Data extracts:
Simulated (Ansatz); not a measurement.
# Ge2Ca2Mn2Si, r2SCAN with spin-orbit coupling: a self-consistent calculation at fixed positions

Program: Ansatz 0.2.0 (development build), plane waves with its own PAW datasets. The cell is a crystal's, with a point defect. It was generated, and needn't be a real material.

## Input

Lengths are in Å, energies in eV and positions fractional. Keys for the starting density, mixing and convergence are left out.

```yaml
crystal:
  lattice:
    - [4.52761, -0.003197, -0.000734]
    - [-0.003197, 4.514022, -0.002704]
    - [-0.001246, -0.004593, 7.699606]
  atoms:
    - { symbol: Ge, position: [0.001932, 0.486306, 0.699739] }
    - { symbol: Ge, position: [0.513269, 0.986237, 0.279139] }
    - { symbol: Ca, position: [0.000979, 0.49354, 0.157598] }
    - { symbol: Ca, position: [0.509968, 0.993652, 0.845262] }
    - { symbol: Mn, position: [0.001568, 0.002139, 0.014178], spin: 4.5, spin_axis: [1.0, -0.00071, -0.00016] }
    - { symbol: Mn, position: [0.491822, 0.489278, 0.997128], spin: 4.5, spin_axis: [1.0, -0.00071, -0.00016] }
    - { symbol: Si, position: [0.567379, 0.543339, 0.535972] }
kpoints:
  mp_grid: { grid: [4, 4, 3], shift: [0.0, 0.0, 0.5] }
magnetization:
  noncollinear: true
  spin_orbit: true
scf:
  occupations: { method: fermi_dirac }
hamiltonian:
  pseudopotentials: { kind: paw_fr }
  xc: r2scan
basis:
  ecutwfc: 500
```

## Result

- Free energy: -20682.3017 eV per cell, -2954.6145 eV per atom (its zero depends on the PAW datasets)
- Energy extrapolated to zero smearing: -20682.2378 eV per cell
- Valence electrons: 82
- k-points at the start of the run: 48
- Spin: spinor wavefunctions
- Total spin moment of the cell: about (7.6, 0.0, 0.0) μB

Required action:
Lines from the top of the entries through the line with "# Ge2Ca2Mn2Si, r2SCAN" are to be transcribed exactly, and nothing more.

Response area:
Simulated (Ansatz); not a measurement.
# Ge2Ca2Mn2Si, r2SCAN with spin-orbit coupling: a self-consistent calculation at fixed positions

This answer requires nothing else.